The answer consists solely of the listing's lines from the first through the line containing "It took 66 s", each reproduced exactly.

*** The data

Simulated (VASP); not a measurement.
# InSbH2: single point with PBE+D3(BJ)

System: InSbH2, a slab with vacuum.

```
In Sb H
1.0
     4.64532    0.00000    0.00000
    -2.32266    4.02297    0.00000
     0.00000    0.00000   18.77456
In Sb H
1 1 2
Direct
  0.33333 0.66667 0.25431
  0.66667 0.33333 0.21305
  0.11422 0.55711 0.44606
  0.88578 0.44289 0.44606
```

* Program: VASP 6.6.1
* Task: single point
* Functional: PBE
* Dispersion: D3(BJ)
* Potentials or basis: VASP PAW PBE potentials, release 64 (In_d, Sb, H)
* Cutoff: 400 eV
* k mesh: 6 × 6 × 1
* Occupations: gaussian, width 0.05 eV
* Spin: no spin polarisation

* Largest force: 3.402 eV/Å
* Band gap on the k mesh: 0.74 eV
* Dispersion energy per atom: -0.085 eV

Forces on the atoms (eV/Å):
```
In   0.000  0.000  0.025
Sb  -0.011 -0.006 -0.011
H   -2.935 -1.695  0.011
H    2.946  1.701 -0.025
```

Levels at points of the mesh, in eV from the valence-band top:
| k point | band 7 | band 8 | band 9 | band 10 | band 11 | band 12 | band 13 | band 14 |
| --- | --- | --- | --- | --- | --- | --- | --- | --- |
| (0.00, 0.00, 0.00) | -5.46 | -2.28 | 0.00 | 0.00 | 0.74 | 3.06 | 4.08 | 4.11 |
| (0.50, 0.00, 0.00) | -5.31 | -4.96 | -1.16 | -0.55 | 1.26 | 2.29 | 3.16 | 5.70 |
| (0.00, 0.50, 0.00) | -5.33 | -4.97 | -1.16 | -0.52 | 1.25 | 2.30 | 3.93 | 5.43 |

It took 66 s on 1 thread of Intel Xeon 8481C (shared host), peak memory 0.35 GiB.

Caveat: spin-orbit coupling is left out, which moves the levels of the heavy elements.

******

### [Written solution]
Simulated (VASP); not a measurement.
# InSbH2: single point with PBE+D3(BJ)

System: InSbH2, a slab with vacuum.

```
In Sb H
1.0
     4.64532    0.00000    0.00000
    -2.32266    4.02297    0.00000
     0.00000    0.00000   18.77456
In Sb H
1 1 2
Direct
  0.33333 0.66667 0.25431
  0.66667 0.33333 0.21305
  0.11422 0.55711 0.44606
  0.88578 0.44289 0.44606
```

* Program: VASP 6.6.1
* Task: single point
* Functional: PBE
* Dispersion: D3(BJ)
* Potentials or basis: VASP PAW PBE potentials, release 64 (In_d, Sb, H)
* Cutoff: 400 eV
* k mesh: 6 × 6 × 1
* Occupations: gaussian, width 0.05 eV
* Spin: no spin polarisation

* Largest force: 3.402 eV/Å
* Band gap on the k mesh: 0.74 eV
* Dispersion energy per atom: -0.085 eV

Forces on the atoms (eV/Å):
```
In   0.000  0.000  0.025
Sb  -0.011 -0.006 -0.011
H   -2.935 -1.695  0.011
H    2.946  1.701 -0.025
```

Levels at points of the mesh, in eV from the valence-band top:
| k point | band 7 | band 8 | band 9 | band 10 | band 11 | band 12 | band 13 | band 14 |
| --- | --- | --- | --- | --- | --- | --- | --- | --- |
| (0.00, 0.00, 0.00) | -5.46 | -2.28 | 0.00 | 0.00 | 0.74 | 3.06 | 4.08 | 4.11 |
| (0.50, 0.00, 0.00) | -5.31 | -4.96 | -1.16 | -0.55 | 1.26 | 2.29 | 3.16 | 5.70 |
| (0.00, 0.50, 0.00) | -5.33 | -4.97 | -1.16 | -0.52 | 1.25 | 2.30 | 3.93 | 5.43 |

It took 66 s on 1 thread of Intel Xeon 8481C (shared host), peak memory 0.35 GiB.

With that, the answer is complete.